*** INFORMATION SHOWN ***

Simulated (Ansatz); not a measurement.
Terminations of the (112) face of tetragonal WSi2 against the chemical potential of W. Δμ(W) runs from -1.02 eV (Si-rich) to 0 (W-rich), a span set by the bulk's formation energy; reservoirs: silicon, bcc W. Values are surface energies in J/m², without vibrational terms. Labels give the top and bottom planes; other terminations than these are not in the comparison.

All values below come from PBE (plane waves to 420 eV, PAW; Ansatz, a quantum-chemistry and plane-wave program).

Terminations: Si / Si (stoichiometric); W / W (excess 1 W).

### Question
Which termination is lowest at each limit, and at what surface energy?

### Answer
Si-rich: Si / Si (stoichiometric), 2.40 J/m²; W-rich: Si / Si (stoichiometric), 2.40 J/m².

*** End of INFORMATION SHOWN ***

In the entries above, restate word for word the lines between the one holding "Terminations of the" and the one holding "All values below", inclusive, and nothing besides.

Terminations of the (112) face of tetragonal WSi2 against the chemical potential of W. Δμ(W) runs from -1.02 eV (Si-rich) to 0 (W-rich), a span set by the bulk's formation energy; reservoirs: silicon, bcc W. Values are surface energies in J/m², without vibrational terms. Labels give the top and bottom planes; other terminations than these are not in the comparison.

All values below come from PBE (plane waves to 420 eV, PAW; Ansatz, a quantum-chemistry and plane-wave program).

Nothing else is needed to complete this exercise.